• **WORK REQUEST**
Copy each line of the listing below exactly.

• **DATA SHOWN**
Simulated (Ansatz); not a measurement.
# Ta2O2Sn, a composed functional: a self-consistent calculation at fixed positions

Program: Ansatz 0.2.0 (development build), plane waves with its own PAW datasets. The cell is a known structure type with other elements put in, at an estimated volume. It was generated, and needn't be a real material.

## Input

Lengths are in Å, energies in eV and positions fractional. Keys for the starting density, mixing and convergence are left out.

• **REPLY**
Simulated (Ansatz); not a measurement.
# Ta2O2Sn, a composed functional: a self-consistent calculation at fixed positions

Program: Ansatz 0.2.0 (development build), plane waves with its own PAW datasets. The cell is a known structure type with other elements put in, at an estimated volume. It was generated, and needn't be a real material.

## Input

Lengths are in Å, energies in eV and positions fractional. Keys for the starting density, mixing and convergence are left out.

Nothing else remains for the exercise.